**Listed records**:
== Segment start ==

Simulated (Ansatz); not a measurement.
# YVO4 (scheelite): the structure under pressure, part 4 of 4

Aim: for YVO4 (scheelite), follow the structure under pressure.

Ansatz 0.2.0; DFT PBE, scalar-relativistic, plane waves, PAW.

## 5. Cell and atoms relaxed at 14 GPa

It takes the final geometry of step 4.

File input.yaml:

== Segment end ==

**Assignment**: Write out every entry word for word.

**Task result**:
Simulated (Ansatz); not a measurement.
# YVO4 (scheelite): the structure under pressure, part 4 of 4

Aim: for YVO4 (scheelite), follow the structure under pressure.

Ansatz 0.2.0; DFT PBE, scalar-relativistic, plane waves, PAW.

## 5. Cell and atoms relaxed at 14 GPa

It takes the final geometry of step 4.

File input.yaml:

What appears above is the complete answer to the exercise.